Data for review:
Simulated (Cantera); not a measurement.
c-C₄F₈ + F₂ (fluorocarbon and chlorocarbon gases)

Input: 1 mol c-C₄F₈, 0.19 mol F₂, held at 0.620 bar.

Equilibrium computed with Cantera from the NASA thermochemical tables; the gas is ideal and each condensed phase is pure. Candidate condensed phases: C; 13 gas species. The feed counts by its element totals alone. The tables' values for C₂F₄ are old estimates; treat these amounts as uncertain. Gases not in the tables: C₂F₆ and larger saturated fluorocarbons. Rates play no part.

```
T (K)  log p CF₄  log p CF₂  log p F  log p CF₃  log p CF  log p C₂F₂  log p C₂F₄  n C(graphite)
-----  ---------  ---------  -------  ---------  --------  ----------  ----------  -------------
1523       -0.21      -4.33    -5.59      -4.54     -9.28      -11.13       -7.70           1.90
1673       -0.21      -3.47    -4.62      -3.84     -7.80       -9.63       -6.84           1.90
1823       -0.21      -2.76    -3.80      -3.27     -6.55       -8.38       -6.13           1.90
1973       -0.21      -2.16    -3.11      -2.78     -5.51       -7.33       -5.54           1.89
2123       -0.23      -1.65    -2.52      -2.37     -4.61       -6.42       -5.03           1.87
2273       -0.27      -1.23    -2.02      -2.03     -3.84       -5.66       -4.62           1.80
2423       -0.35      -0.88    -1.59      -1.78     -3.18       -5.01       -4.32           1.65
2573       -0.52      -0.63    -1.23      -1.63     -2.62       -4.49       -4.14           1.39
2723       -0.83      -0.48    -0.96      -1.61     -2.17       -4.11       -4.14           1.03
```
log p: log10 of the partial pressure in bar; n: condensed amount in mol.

Work request:
Would you print all of the records exactly as they were given?

Exercise solution:
Simulated (Cantera); not a measurement.
c-C₄F₈ + F₂ (fluorocarbon and chlorocarbon gases)

Input: 1 mol c-C₄F₈, 0.19 mol F₂, held at 0.620 bar.

Equilibrium computed with Cantera from the NASA thermochemical tables; the gas is ideal and each condensed phase is pure. Candidate condensed phases: C; 13 gas species. The feed counts by its element totals alone. The tables' values for C₂F₄ are old estimates; treat these amounts as uncertain. Gases not in the tables: C₂F₆ and larger saturated fluorocarbons. Rates play no part.

```
T (K)  log p CF₄  log p CF₂  log p F  log p CF₃  log p CF  log p C₂F₂  log p C₂F₄  n C(graphite)
-----  ---------  ---------  -------  ---------  --------  ----------  ----------  -------------
1523       -0.21      -4.33    -5.59      -4.54     -9.28      -11.13       -7.70           1.90
1673       -0.21      -3.47    -4.62      -3.84     -7.80       -9.63       -6.84           1.90
1823       -0.21      -2.76    -3.80      -3.27     -6.55       -8.38       -6.13           1.90
1973       -0.21      -2.16    -3.11      -2.78     -5.51       -7.33       -5.54           1.89
2123       -0.23      -1.65    -2.52      -2.37     -4.61       -6.42       -5.03           1.87
2273       -0.27      -1.23    -2.02      -2.03     -3.84       -5.66       -4.62           1.80
2423       -0.35      -0.88    -1.59      -1.78     -3.18       -5.01       -4.32           1.65
2573       -0.52      -0.63    -1.23      -1.63     -2.62       -4.49       -4.14           1.39
2723       -0.83      -0.48    -0.96      -1.61     -2.17       -4.11       -4.14           1.03
```
log p: log10 of the partial pressure in bar; n: condensed amount in mol.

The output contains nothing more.